(EXTRACTED MATERIAL):
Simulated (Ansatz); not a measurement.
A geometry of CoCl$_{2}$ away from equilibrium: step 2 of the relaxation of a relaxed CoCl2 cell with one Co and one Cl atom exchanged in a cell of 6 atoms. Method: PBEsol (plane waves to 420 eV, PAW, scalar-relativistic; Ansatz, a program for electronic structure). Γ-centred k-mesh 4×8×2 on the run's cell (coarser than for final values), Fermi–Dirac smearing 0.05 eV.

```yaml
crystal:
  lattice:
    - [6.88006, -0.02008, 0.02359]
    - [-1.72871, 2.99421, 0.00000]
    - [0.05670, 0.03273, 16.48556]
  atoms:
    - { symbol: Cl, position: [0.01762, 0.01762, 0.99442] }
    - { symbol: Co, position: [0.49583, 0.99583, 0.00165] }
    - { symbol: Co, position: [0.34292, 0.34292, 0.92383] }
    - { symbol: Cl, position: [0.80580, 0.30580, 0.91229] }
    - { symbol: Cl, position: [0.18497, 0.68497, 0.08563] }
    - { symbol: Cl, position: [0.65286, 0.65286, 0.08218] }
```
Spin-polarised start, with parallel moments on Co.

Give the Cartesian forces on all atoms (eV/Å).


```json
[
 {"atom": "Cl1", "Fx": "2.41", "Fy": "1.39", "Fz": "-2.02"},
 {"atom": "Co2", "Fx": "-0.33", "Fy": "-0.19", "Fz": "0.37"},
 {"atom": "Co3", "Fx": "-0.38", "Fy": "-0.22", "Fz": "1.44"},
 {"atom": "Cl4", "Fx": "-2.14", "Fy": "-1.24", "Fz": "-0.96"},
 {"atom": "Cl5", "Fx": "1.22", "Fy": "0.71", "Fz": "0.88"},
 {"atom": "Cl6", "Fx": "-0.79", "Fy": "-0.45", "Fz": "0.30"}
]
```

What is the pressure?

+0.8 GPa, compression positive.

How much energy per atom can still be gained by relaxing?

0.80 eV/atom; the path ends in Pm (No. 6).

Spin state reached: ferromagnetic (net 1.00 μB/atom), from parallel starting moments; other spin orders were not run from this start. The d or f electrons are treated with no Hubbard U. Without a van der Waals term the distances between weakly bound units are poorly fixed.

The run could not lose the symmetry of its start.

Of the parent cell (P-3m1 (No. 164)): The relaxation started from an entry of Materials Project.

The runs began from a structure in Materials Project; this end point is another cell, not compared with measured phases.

(REQUIREMENT): Starting at the line above that holds "A geometry of" and ending at the line that holds "0.80 eV/atom; the path ends in Pm (No. 6).", transcribe each line exactly and include no other lines.

(RESPONSE AREA):
A geometry of CoCl$_{2}$ away from equilibrium: step 2 of the relaxation of a relaxed CoCl2 cell with one Co and one Cl atom exchanged in a cell of 6 atoms. Method: PBEsol (plane waves to 420 eV, PAW, scalar-relativistic; Ansatz, a program for electronic structure). Γ-centred k-mesh 4×8×2 on the run's cell (coarser than for final values), Fermi–Dirac smearing 0.05 eV.

```yaml
crystal:
  lattice:
    - [6.88006, -0.02008, 0.02359]
    - [-1.72871, 2.99421, 0.00000]
    - [0.05670, 0.03273, 16.48556]
  atoms:
    - { symbol: Cl, position: [0.01762, 0.01762, 0.99442] }
    - { symbol: Co, position: [0.49583, 0.99583, 0.00165] }
    - { symbol: Co, position: [0.34292, 0.34292, 0.92383] }
    - { symbol: Cl, position: [0.80580, 0.30580, 0.91229] }
    - { symbol: Cl, position: [0.18497, 0.68497, 0.08563] }
    - { symbol: Cl, position: [0.65286, 0.65286, 0.08218] }
```
Spin-polarised start, with parallel moments on Co.

Give the Cartesian forces on all atoms (eV/Å).


```json
[
 {"atom": "Cl1", "Fx": "2.41", "Fy": "1.39", "Fz": "-2.02"},
 {"atom": "Co2", "Fx": "-0.33", "Fy": "-0.19", "Fz": "0.37"},
 {"atom": "Co3", "Fx": "-0.38", "Fy": "-0.22", "Fz": "1.44"},
 {"atom": "Cl4", "Fx": "-2.14", "Fy": "-1.24", "Fz": "-0.96"},
 {"atom": "Cl5", "Fx": "1.22", "Fy": "0.71", "Fz": "0.88"},
 {"atom": "Cl6", "Fx": "-0.79", "Fy": "-0.45", "Fz": "0.30"}
]
```

What is the pressure?

+0.8 GPa, compression positive.

How much energy per atom can still be gained by relaxing?

0.80 eV/atom; the path ends in Pm (No. 6).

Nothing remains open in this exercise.